### REQUIRED ACTION
Please reproduce the entire listing, character for character.

### PROVIDED RECORDS

#####

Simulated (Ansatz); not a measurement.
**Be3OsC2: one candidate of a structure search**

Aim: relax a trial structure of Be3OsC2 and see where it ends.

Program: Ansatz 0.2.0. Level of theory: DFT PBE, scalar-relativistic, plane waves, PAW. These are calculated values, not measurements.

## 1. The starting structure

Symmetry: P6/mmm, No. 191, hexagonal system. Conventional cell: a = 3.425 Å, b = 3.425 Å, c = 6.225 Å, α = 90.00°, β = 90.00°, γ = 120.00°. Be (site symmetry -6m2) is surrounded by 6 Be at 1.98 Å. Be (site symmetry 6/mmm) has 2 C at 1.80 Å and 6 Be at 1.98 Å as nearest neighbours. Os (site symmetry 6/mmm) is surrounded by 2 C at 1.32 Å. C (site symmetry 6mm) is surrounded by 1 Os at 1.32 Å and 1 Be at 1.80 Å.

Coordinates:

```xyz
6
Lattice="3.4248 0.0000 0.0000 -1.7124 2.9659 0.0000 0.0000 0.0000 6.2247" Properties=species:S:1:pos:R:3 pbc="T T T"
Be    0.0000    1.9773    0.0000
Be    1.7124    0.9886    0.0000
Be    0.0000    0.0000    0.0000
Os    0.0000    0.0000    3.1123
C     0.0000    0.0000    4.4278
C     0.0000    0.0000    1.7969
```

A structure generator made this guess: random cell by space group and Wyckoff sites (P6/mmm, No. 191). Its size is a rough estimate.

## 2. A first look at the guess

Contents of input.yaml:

#####

### REPLY
Simulated (Ansatz); not a measurement.
**Be3OsC2: one candidate of a structure search**

Aim: relax a trial structure of Be3OsC2 and see where it ends.

Program: Ansatz 0.2.0. Level of theory: DFT PBE, scalar-relativistic, plane waves, PAW. These are calculated values, not measurements.

## 1. The starting structure

Symmetry: P6/mmm, No. 191, hexagonal system. Conventional cell: a = 3.425 Å, b = 3.425 Å, c = 6.225 Å, α = 90.00°, β = 90.00°, γ = 120.00°. Be (site symmetry -6m2) is surrounded by 6 Be at 1.98 Å. Be (site symmetry 6/mmm) has 2 C at 1.80 Å and 6 Be at 1.98 Å as nearest neighbours. Os (site symmetry 6/mmm) is surrounded by 2 C at 1.32 Å. C (site symmetry 6mm) is surrounded by 1 Os at 1.32 Å and 1 Be at 1.80 Å.

Coordinates:

```xyz
6
Lattice="3.4248 0.0000 0.0000 -1.7124 2.9659 0.0000 0.0000 0.0000 6.2247" Properties=species:S:1:pos:R:3 pbc="T T T"
Be    0.0000    1.9773    0.0000
Be    1.7124    0.9886    0.0000
Be    0.0000    0.0000    0.0000
Os    0.0000    0.0000    3.1123
C     0.0000    0.0000    4.4278
C     0.0000    0.0000    1.7969
```

A structure generator made this guess: random cell by space group and Wyckoff sites (P6/mmm, No. 191). Its size is a rough estimate.

## 2. A first look at the guess

Contents of input.yaml:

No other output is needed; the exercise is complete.